____ Given information

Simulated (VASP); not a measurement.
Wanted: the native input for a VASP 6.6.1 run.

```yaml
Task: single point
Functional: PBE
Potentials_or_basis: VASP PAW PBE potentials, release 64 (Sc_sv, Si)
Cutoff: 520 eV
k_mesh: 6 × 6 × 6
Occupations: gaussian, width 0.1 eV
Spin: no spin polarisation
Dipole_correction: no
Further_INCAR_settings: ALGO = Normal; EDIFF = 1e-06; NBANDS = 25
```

________

## Work request
The records above are to be output in full and without error.

## Result
Simulated (VASP); not a measurement.
Wanted: the native input for a VASP 6.6.1 run.

```yaml
Task: single point
Functional: PBE
Potentials_or_basis: VASP PAW PBE potentials, release 64 (Sc_sv, Si)
Cutoff: 520 eV
k_mesh: 6 × 6 × 6
Occupations: gaussian, width 0.1 eV
Spin: no spin polarisation
Dipole_correction: no
Further_INCAR_settings: ALGO = Normal; EDIFF = 1e-06; NBANDS = 25
```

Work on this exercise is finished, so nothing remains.